BEGIN Exercise data
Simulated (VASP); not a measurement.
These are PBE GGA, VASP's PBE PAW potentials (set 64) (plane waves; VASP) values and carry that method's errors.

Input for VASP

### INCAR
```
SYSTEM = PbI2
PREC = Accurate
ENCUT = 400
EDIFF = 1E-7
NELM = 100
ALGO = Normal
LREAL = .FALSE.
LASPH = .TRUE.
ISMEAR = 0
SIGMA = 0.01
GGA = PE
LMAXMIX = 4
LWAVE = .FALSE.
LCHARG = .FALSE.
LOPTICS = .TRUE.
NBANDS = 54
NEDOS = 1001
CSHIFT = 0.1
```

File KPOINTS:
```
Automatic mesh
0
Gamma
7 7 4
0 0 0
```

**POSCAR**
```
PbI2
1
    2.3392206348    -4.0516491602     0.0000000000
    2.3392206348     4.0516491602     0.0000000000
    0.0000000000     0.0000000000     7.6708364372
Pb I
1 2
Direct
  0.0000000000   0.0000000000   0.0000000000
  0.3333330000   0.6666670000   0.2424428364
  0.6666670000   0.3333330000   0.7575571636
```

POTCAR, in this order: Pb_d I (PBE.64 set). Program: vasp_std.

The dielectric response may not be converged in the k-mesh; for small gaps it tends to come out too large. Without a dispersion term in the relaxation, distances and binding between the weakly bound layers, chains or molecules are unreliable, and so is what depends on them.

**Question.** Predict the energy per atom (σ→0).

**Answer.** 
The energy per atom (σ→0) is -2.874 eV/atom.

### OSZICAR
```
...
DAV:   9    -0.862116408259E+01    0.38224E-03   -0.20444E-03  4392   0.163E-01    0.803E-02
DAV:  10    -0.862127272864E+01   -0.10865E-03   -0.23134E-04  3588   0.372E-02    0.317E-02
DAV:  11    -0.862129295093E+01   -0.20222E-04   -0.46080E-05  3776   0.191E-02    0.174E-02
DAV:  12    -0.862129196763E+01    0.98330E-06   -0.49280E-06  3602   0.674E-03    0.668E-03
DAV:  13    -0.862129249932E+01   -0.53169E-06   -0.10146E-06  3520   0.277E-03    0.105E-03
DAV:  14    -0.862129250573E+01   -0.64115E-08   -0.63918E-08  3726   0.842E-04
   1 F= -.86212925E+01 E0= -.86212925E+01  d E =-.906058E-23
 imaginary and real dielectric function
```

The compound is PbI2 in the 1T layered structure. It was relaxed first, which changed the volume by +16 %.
END Exercise data

▶ **Work task**
After locating the line that contains "POTCAR, in this", please copy exactly every line from the start of the records through it, and nothing else.

▶ **Your response**
Simulated (VASP); not a measurement.
These are PBE GGA, VASP's PBE PAW potentials (set 64) (plane waves; VASP) values and carry that method's errors.

Input for VASP

### INCAR
```
SYSTEM = PbI2
PREC = Accurate
ENCUT = 400
EDIFF = 1E-7
NELM = 100
ALGO = Normal
LREAL = .FALSE.
LASPH = .TRUE.
ISMEAR = 0
SIGMA = 0.01
GGA = PE
LMAXMIX = 4
LWAVE = .FALSE.
LCHARG = .FALSE.
LOPTICS = .TRUE.
NBANDS = 54
NEDOS = 1001
CSHIFT = 0.1
```

File KPOINTS:
```
Automatic mesh
0
Gamma
7 7 4
0 0 0
```

**POSCAR**
```
PbI2
1
    2.3392206348    -4.0516491602     0.0000000000
    2.3392206348     4.0516491602     0.0000000000
    0.0000000000     0.0000000000     7.6708364372
Pb I
1 2
Direct
  0.0000000000   0.0000000000   0.0000000000
  0.3333330000   0.6666670000   0.2424428364
  0.6666670000   0.3333330000   0.7575571636
```

POTCAR, in this order: Pb_d I (PBE.64 set). Program: vasp_std.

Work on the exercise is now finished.